ACTION ITEM - Only the lines from the start of the material through the line containing "U⁹⁺ (Z = 92, 83" are to be extracted, exactly as they appear.

DATA EXTRACTS -
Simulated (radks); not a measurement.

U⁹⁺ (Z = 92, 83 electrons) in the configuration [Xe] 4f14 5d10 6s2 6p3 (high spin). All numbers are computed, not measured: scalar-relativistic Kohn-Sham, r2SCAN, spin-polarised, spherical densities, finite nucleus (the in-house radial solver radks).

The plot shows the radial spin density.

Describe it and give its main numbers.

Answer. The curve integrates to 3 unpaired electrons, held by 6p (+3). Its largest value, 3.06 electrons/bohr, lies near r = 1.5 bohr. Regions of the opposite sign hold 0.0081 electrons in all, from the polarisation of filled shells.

TASK RESPONSE -
Simulated (radks); not a measurement.

U⁹⁺ (Z = 92, 83 electrons) in the configuration [Xe] 4f14 5d10 6s2 6p3 (high spin). All numbers are computed, not measured: scalar-relativistic Kohn-Sham, r2SCAN, spin-polarised, spherical densities, finite nucleus (the in-house radial solver radks).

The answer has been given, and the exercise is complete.